DATA EXTRACT =>
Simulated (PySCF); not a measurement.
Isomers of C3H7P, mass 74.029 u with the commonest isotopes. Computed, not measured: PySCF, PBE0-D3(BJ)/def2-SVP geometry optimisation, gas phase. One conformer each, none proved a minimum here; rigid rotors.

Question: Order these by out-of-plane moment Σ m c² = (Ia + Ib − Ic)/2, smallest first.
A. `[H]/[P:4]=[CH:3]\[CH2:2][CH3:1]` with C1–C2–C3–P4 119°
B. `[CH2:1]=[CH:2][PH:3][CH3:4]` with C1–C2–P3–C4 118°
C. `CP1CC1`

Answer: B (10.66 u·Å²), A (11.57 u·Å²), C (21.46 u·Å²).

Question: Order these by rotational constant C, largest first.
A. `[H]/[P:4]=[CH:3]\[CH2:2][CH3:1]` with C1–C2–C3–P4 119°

WORK ORDER =>
Would it be possible to set down the full listing again, character for character?

RESPONSE BOX =>
Simulated (PySCF); not a measurement.
Isomers of C3H7P, mass 74.029 u with the commonest isotopes. Computed, not measured: PySCF, PBE0-D3(BJ)/def2-SVP geometry optimisation, gas phase. One conformer each, none proved a minimum here; rigid rotors.

Question: Order these by out-of-plane moment Σ m c² = (Ia + Ib − Ic)/2, smallest first.
A. `[H]/[P:4]=[CH:3]\[CH2:2][CH3:1]` with C1–C2–C3–P4 119°
B. `[CH2:1]=[CH:2][PH:3][CH3:4]` with C1–C2–P3–C4 118°
C. `CP1CC1`

Answer: B (10.66 u·Å²), A (11.57 u·Å²), C (21.46 u·Å²).

Question: Order these by rotational constant C, largest first.
A. `[H]/[P:4]=[CH:3]\[CH2:2][CH3:1]` with C1–C2–C3–P4 119°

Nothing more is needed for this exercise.